Reproduce the listing below in its entirety. Change nothing.

> [Supplied data]
______
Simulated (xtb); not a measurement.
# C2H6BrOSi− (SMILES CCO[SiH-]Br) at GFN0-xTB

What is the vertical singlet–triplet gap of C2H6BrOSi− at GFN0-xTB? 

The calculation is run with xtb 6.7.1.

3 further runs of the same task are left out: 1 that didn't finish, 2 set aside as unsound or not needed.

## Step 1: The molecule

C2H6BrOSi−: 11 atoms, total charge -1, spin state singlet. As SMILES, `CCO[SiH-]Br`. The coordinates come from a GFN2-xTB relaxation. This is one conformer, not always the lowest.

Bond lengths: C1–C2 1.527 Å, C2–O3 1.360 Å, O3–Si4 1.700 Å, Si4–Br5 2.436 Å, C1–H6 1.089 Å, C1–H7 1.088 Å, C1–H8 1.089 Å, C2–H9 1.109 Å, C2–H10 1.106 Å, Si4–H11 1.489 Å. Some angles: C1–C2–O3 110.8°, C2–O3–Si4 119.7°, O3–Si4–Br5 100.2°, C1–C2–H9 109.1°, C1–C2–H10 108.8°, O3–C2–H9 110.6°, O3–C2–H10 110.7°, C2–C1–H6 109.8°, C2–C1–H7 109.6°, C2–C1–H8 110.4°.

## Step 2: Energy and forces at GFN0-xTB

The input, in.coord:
______

> [Response]
Simulated (xtb); not a measurement.
# C2H6BrOSi− (SMILES CCO[SiH-]Br) at GFN0-xTB

What is the vertical singlet–triplet gap of C2H6BrOSi− at GFN0-xTB? 

The calculation is run with xtb 6.7.1.

3 further runs of the same task are left out: 1 that didn't finish, 2 set aside as unsound or not needed.

## Step 1: The molecule

C2H6BrOSi−: 11 atoms, total charge -1, spin state singlet. As SMILES, `CCO[SiH-]Br`. The coordinates come from a GFN2-xTB relaxation. This is one conformer, not always the lowest.

Bond lengths: C1–C2 1.527 Å, C2–O3 1.360 Å, O3–Si4 1.700 Å, Si4–Br5 2.436 Å, C1–H6 1.089 Å, C1–H7 1.088 Å, C1–H8 1.089 Å, C2–H9 1.109 Å, C2–H10 1.106 Å, Si4–H11 1.489 Å. Some angles: C1–C2–O3 110.8°, C2–O3–Si4 119.7°, O3–Si4–Br5 100.2°, C1–C2–H9 109.1°, C1–C2–H10 108.8°, O3–C2–H9 110.6°, O3–C2–H10 110.7°, C2–C1–H6 109.8°, C2–C1–H7 109.6°, C2–C1–H8 110.4°.

## Step 2: Energy and forces at GFN0-xTB

The input, in.coord:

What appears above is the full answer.